* WORK TASK: Every entry must be duplicated precisely as written.

* SOURCE DATA:

# # # # # # #

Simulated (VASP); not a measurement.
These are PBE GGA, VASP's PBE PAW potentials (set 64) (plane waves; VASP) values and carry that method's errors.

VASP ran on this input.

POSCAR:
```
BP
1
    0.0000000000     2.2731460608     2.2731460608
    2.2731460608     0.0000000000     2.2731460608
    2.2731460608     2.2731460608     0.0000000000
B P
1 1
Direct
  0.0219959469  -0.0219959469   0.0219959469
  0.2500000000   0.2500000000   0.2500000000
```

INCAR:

# # # # # # #

* ANSWER AREA:
Simulated (VASP); not a measurement.
These are PBE GGA, VASP's PBE PAW potentials (set 64) (plane waves; VASP) values and carry that method's errors.

VASP ran on this input.

POSCAR:
```
BP
1
    0.0000000000     2.2731460608     2.2731460608
    2.2731460608     0.0000000000     2.2731460608
    2.2731460608     2.2731460608     0.0000000000
B P
1 1
Direct
  0.0219959469  -0.0219959469   0.0219959469
  0.2500000000   0.2500000000   0.2500000000
```

INCAR:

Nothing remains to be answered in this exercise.